##### RECORD EXTRACTS #####
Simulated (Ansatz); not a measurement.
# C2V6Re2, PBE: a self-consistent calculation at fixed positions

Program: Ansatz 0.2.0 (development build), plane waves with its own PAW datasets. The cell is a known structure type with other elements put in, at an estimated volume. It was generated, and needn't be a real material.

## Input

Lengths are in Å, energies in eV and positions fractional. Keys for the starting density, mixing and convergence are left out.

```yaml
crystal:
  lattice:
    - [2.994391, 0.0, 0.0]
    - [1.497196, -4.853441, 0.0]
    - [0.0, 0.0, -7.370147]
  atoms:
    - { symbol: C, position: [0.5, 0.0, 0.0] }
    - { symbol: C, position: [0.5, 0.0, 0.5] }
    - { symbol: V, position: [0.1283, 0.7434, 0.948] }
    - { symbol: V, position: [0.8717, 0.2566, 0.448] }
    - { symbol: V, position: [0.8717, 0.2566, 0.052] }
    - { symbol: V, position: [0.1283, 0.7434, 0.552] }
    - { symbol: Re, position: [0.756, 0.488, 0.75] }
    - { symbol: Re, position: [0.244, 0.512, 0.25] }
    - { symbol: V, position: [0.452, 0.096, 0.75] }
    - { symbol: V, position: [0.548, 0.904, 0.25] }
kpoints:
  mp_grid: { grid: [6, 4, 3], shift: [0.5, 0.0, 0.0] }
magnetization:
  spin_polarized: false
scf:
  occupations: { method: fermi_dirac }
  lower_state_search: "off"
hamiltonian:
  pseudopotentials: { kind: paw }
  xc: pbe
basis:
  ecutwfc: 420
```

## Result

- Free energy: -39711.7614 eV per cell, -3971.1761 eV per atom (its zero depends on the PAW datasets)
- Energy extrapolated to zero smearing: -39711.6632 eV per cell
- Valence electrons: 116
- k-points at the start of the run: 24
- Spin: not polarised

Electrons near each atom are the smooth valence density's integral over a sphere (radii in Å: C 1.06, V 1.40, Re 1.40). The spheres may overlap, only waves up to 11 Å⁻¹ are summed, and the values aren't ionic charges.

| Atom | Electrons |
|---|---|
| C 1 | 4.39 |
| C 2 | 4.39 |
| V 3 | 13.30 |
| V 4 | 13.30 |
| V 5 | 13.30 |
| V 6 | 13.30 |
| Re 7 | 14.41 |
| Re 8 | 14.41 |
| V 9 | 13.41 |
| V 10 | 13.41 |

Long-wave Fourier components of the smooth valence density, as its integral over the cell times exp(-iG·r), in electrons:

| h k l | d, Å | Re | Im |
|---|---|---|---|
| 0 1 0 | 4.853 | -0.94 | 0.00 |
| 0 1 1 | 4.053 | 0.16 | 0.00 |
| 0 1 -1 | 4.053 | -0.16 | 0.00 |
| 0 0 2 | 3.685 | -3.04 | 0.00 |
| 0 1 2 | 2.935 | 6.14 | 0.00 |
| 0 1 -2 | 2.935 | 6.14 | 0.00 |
#####

■ WORK ITEM
Give the exact lines, and only those, from the line containing "Atom | Electrons |" through the line containing "10 | 13.41 |" in the entries above.

■ ANSWER SECTION
| Atom | Electrons |
|---|---|
| C 1 | 4.39 |
| C 2 | 4.39 |
| V 3 | 13.30 |
| V 4 | 13.30 |
| V 5 | 13.30 |
| V 6 | 13.30 |
| Re 7 | 14.41 |
| Re 8 | 14.41 |
| V 9 | 13.41 |
| V 10 | 13.41 |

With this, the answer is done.